## Dataset records
------------------------------------

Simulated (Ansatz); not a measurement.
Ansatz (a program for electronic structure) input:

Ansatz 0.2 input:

------------------------------------

What you write must be the entries restated word for word, from the opening line through the one holding "Ansatz (a program", with nothing else.

## Solution
Simulated (Ansatz); not a measurement.
Ansatz (a program for electronic structure) input:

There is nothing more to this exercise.